★ ★ ★ ★
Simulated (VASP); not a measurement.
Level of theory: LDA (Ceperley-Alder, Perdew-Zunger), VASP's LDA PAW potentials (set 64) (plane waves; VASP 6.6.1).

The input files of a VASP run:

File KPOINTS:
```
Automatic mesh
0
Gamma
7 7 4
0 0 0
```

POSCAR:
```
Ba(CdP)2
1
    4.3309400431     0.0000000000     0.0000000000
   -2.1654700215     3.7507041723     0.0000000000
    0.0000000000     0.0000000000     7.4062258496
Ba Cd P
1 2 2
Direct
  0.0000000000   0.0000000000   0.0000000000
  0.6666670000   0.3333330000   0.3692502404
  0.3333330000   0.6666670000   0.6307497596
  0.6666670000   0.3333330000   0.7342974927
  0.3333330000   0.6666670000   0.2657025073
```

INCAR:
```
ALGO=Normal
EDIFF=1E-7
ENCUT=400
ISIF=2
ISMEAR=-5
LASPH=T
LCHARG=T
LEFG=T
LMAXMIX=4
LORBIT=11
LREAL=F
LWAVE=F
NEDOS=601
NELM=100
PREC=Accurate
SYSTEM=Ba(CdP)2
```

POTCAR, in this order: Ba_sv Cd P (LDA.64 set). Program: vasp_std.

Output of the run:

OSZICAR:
★ ★ ★ ★

- **WORK ITEM**
As the answer, set down only the lines from the data above between the one holding "POTCAR, in this" and the one holding "Output of the", inclusive, exactly as they read.

- **TASK OUTPUT**
POTCAR, in this order: Ba_sv Cd P (LDA.64 set). Program: vasp_std.

Output of the run:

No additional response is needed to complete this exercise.